- **Required action**: For this exercise, print all of the data exactly as given.

- **Given entries**:
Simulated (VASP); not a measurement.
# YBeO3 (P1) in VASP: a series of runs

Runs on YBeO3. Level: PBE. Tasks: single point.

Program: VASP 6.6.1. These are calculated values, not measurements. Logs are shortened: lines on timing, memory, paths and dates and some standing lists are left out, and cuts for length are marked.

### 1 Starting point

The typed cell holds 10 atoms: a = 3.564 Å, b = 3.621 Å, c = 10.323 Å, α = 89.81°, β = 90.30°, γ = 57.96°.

- **Exercise response**:
Simulated (VASP); not a measurement.
# YBeO3 (P1) in VASP: a series of runs

Runs on YBeO3. Level: PBE. Tasks: single point.

Program: VASP 6.6.1. These are calculated values, not measurements. Logs are shortened: lines on timing, memory, paths and dates and some standing lists are left out, and cuts for length are marked.

### 1 Starting point

The typed cell holds 10 atoms: a = 3.564 Å, b = 3.621 Å, c = 10.323 Å, α = 89.81°, β = 90.30°, γ = 57.96°.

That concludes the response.